■ Excerpted data ■
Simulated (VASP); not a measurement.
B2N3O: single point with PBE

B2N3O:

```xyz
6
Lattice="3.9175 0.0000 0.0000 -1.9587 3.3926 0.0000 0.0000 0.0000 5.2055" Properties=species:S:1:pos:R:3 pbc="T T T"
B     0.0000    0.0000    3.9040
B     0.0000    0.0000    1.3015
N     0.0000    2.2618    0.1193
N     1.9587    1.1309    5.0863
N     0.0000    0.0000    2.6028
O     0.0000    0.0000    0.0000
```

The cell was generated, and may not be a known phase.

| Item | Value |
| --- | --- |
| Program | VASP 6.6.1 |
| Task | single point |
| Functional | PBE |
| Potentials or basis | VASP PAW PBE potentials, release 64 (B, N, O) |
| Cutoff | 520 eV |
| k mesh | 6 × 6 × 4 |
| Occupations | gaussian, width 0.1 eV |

■ Brief ■
Whatever the entries say, repeat all of them exactly.

■ Task response ■
Simulated (VASP); not a measurement.
B2N3O: single point with PBE

B2N3O:

```xyz
6
Lattice="3.9175 0.0000 0.0000 -1.9587 3.3926 0.0000 0.0000 0.0000 5.2055" Properties=species:S:1:pos:R:3 pbc="T T T"
B     0.0000    0.0000    3.9040
B     0.0000    0.0000    1.3015
N     0.0000    2.2618    0.1193
N     1.9587    1.1309    5.0863
N     0.0000    0.0000    2.6028
O     0.0000    0.0000    0.0000
```

The cell was generated, and may not be a known phase.

| Item | Value |
| --- | --- |
| Program | VASP 6.6.1 |
| Task | single point |
| Functional | PBE |
| Potentials or basis | VASP PAW PBE potentials, release 64 (B, N, O) |
| Cutoff | 520 eV |
| k mesh | 6 × 6 × 4 |
| Occupations | gaussian, width 0.1 eV |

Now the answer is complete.